====
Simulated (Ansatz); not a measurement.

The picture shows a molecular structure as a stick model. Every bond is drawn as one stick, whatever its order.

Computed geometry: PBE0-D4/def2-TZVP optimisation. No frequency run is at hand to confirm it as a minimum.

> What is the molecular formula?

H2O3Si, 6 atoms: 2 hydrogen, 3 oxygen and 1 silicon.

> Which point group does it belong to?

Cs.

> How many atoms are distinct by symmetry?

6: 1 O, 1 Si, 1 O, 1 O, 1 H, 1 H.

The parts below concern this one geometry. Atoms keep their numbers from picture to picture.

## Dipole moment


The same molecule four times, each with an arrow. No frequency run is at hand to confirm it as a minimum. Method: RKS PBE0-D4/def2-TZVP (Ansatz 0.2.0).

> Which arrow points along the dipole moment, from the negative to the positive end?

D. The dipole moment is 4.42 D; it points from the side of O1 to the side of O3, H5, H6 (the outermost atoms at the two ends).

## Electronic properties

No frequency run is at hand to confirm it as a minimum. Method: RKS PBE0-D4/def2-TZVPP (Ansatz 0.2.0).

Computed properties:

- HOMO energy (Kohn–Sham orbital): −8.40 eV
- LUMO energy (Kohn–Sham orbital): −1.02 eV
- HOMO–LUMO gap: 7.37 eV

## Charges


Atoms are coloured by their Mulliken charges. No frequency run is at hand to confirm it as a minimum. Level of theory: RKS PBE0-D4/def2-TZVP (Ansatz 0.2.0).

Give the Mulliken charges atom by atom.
====

WORK ITEM: What do the lines of the material read, from the first through the line with "6: 1 O, 1 Si, 1 O, 1 O, 1 H, 1 H."? Transcribe them exactly and stop there.

PROBLEM SOLUTION:
Simulated (Ansatz); not a measurement.

The picture shows a molecular structure as a stick model. Every bond is drawn as one stick, whatever its order.

Computed geometry: PBE0-D4/def2-TZVP optimisation. No frequency run is at hand to confirm it as a minimum.

> What is the molecular formula?

H2O3Si, 6 atoms: 2 hydrogen, 3 oxygen and 1 silicon.

> Which point group does it belong to?

Cs.

> How many atoms are distinct by symmetry?

6: 1 O, 1 Si, 1 O, 1 O, 1 H, 1 H.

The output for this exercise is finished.